Study material.
*****
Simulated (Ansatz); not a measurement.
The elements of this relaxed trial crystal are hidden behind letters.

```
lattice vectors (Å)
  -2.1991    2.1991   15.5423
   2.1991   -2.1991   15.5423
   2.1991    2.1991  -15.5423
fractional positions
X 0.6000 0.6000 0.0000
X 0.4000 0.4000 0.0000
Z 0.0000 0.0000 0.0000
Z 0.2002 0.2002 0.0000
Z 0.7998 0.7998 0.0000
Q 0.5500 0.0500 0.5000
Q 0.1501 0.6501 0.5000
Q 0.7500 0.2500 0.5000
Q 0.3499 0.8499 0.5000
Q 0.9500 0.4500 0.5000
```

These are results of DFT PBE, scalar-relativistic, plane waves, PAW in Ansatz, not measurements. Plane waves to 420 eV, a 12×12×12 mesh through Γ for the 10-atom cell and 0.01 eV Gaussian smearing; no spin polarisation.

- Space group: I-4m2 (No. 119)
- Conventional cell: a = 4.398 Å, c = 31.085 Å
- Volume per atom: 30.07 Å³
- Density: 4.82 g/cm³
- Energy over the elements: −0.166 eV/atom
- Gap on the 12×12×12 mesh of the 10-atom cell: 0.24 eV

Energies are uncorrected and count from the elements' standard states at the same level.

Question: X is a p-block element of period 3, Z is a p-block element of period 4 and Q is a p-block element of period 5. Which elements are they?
*****

Action item. Your answer should be the exact lines above from the one with "- Conventional cell: a" through the one with "Energies are uncorrected", both included, and nothing besides.

Task output.
- Conventional cell: a = 4.398 Å, c = 31.085 Å
- Volume per atom: 30.07 Å³
- Density: 4.82 g/cm³
- Energy over the elements: −0.166 eV/atom
- Gap on the 12×12×12 mesh of the 10-atom cell: 0.24 eV

Energies are uncorrected and count from the elements' standard states at the same level.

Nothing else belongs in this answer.